- - - - - - -
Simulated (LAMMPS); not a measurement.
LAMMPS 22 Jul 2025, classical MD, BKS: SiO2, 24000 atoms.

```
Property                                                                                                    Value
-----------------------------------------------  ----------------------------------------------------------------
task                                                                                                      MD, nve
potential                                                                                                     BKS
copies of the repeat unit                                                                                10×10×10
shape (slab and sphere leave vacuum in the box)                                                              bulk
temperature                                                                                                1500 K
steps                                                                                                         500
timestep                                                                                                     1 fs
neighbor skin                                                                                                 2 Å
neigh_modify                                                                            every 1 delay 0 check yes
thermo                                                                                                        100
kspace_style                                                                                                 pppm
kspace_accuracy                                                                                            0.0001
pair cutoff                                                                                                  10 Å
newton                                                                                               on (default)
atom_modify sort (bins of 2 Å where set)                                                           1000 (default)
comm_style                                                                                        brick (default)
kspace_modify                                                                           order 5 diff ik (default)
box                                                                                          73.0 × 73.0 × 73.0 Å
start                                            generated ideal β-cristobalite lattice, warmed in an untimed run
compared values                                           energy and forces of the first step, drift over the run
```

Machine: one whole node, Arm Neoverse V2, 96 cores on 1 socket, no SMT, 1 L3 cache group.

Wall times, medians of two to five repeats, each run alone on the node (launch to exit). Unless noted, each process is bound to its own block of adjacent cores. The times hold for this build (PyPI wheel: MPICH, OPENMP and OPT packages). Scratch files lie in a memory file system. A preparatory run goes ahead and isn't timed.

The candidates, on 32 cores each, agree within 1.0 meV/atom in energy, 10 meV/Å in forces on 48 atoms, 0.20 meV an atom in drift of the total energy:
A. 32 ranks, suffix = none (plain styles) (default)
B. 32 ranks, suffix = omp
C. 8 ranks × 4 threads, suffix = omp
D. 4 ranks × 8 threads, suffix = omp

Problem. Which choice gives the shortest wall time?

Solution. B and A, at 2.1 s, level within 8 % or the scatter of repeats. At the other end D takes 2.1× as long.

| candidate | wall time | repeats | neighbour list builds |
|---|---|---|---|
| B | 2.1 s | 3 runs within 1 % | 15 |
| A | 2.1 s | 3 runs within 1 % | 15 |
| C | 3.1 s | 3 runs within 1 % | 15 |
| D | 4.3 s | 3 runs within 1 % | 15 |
- - - - - - -

### ASSIGNMENT
Using only the listing above, restate exactly the lines from the line containing "The candidates, on" through the line containing "D. 4 ranks × 8 threads, suffix = omp", both included.

### YOUR SOLUTION
The candidates, on 32 cores each, agree within 1.0 meV/atom in energy, 10 meV/Å in forces on 48 atoms, 0.20 meV an atom in drift of the total energy:
A. 32 ranks, suffix = none (plain styles) (default)
B. 32 ranks, suffix = omp
C. 8 ranks × 4 threads, suffix = omp
D. 4 ranks × 8 threads, suffix = omp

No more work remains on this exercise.